────────────────────────────────────────

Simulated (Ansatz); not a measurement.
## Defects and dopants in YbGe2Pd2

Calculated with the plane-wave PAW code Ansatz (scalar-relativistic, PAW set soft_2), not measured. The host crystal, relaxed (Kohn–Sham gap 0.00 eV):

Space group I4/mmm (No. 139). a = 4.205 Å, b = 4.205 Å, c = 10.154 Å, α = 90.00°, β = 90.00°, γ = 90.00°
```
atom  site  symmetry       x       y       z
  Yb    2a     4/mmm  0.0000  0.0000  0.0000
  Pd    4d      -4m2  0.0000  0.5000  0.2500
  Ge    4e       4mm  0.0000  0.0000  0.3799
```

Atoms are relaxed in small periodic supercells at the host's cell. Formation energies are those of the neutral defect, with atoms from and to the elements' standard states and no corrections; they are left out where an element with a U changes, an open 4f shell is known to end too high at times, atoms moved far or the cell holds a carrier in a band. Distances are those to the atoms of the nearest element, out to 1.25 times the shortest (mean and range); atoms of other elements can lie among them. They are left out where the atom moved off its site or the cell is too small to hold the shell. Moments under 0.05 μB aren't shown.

────────────────────────────────────────

WORK INSTRUCTION —
Every line from the start of the listing through the line with "Calculated with the" should be reproduced exactly, and no other line.

RESPONSE BOX —
Simulated (Ansatz); not a measurement.
## Defects and dopants in YbGe2Pd2

Calculated with the plane-wave PAW code Ansatz (scalar-relativistic, PAW set soft_2), not measured. The host crystal, relaxed (Kohn–Sham gap 0.00 eV):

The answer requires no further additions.